REQUIREMENT: Start at the line below containing "8.44 | 6.52 |" and stop at the line containing "-9.96 | -4.37 |". Repeat every line of that stretch exactly, and nothing outside it.

= Beginning of Section =

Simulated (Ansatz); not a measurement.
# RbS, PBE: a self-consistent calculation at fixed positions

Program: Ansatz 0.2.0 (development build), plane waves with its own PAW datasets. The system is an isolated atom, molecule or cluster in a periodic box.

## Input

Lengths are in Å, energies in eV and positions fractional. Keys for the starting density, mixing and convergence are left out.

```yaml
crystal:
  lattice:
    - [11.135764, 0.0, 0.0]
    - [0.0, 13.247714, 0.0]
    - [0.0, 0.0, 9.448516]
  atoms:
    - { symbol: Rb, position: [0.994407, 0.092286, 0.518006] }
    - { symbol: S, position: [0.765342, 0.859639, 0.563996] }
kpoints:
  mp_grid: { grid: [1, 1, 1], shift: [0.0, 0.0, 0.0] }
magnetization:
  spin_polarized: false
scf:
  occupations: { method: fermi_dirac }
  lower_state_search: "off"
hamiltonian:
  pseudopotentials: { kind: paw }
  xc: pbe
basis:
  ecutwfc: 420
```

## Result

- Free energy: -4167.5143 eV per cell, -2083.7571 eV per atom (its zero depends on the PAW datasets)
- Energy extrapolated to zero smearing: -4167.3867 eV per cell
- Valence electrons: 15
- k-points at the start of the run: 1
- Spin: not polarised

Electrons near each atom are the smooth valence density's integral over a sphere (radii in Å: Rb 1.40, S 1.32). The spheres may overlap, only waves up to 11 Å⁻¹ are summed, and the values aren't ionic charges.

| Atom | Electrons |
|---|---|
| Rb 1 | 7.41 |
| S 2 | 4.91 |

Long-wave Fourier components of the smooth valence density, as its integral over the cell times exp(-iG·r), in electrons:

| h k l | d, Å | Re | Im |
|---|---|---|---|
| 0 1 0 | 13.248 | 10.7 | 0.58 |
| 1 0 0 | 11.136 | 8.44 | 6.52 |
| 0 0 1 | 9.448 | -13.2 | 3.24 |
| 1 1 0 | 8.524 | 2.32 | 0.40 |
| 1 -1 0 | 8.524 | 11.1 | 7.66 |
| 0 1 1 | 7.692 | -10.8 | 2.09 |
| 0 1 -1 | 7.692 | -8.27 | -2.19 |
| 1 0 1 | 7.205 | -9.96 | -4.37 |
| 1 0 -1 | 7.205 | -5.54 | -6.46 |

= End of Section =

EXERCISE ANSWER:
| 1 0 0 | 11.136 | 8.44 | 6.52 |
| 0 0 1 | 9.448 | -13.2 | 3.24 |
| 1 1 0 | 8.524 | 2.32 | 0.40 |
| 1 -1 0 | 8.524 | 11.1 | 7.66 |
| 0 1 1 | 7.692 | -10.8 | 2.09 |
| 0 1 -1 | 7.692 | -8.27 | -2.19 |
| 1 0 1 | 7.205 | -9.96 | -4.37 |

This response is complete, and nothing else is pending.